§ **ASSIGNMENT**
What you return must be an exact copy of the lines in the listing below between the line holding "Question: Name functional groups in it." and the line holding "Question: How many atoms", inclusive, and nothing more.

§ **DATASET EXTRACT**
———
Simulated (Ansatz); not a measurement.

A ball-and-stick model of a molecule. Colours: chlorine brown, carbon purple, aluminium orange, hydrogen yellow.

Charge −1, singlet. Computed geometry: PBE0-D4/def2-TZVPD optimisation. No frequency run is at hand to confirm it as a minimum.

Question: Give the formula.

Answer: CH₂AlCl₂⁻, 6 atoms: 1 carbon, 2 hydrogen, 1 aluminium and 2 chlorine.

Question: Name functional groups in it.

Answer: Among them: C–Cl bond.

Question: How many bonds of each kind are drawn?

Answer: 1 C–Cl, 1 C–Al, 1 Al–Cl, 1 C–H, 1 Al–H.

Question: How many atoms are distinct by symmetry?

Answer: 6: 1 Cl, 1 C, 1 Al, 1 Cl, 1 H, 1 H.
———

§ **RESPONSE BOX**
Question: Name functional groups in it.

Answer: Among them: C–Cl bond.

Question: How many bonds of each kind are drawn?

Answer: 1 C–Cl, 1 C–Al, 1 Al–Cl, 1 C–H, 1 Al–H.

Question: How many atoms are distinct by symmetry?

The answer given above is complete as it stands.